### WORK INSTRUCTION:
For this exercise, please reproduce the records below word for word, from the first line through the line with "- Spin: spinor".

### DATA TO EXAMINE:
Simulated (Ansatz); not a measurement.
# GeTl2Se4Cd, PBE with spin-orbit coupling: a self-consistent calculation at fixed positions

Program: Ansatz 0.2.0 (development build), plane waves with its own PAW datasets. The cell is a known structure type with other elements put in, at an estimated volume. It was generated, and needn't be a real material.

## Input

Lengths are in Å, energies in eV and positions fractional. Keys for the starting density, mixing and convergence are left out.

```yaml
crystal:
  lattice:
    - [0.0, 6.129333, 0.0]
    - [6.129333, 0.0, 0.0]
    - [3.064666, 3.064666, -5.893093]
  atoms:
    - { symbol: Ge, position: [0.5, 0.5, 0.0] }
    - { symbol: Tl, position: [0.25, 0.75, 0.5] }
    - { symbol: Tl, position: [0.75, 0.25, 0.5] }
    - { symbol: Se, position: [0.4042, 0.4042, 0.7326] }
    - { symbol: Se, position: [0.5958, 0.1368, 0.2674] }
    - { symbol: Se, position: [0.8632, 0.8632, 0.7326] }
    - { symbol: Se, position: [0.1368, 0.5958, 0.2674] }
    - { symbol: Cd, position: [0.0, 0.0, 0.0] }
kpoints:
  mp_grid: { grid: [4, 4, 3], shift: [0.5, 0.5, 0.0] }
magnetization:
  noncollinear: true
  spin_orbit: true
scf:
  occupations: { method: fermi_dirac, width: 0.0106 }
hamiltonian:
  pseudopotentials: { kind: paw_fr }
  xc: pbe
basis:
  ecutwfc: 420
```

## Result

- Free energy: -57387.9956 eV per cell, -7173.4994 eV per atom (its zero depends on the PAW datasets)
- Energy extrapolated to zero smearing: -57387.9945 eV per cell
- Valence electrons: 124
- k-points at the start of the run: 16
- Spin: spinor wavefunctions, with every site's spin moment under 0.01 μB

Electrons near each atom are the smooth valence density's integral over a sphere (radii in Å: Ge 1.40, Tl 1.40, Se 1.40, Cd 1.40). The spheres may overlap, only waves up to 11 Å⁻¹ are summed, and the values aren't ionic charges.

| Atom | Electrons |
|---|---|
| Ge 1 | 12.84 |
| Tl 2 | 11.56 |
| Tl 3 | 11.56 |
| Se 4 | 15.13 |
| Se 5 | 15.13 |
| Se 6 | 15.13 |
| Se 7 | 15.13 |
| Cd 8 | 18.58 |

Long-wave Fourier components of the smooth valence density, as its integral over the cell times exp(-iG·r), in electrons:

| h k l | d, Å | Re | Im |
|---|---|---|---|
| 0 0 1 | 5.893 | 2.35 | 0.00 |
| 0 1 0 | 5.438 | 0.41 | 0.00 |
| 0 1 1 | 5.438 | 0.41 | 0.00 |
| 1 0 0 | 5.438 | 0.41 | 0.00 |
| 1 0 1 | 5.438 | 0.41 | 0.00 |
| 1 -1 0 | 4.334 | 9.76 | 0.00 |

### ANSWER BOX:
Simulated (Ansatz); not a measurement.
# GeTl2Se4Cd, PBE with spin-orbit coupling: a self-consistent calculation at fixed positions

Program: Ansatz 0.2.0 (development build), plane waves with its own PAW datasets. The cell is a known structure type with other elements put in, at an estimated volume. It was generated, and needn't be a real material.

## Input

Lengths are in Å, energies in eV and positions fractional. Keys for the starting density, mixing and convergence are left out.

```yaml
crystal:
  lattice:
    - [0.0, 6.129333, 0.0]
    - [6.129333, 0.0, 0.0]
    - [3.064666, 3.064666, -5.893093]
  atoms:
    - { symbol: Ge, position: [0.5, 0.5, 0.0] }
    - { symbol: Tl, position: [0.25, 0.75, 0.5] }
    - { symbol: Tl, position: [0.75, 0.25, 0.5] }
    - { symbol: Se, position: [0.4042, 0.4042, 0.7326] }
    - { symbol: Se, position: [0.5958, 0.1368, 0.2674] }
    - { symbol: Se, position: [0.8632, 0.8632, 0.7326] }
    - { symbol: Se, position: [0.1368, 0.5958, 0.2674] }
    - { symbol: Cd, position: [0.0, 0.0, 0.0] }
kpoints:
  mp_grid: { grid: [4, 4, 3], shift: [0.5, 0.5, 0.0] }
magnetization:
  noncollinear: true
  spin_orbit: true
scf:
  occupations: { method: fermi_dirac, width: 0.0106 }
hamiltonian:
  pseudopotentials: { kind: paw_fr }
  xc: pbe
basis:
  ecutwfc: 420
```

## Result

- Free energy: -57387.9956 eV per cell, -7173.4994 eV per atom (its zero depends on the PAW datasets)
- Energy extrapolated to zero smearing: -57387.9945 eV per cell
- Valence electrons: 124
- k-points at the start of the run: 16
- Spin: spinor wavefunctions, with every site's spin moment under 0.01 μB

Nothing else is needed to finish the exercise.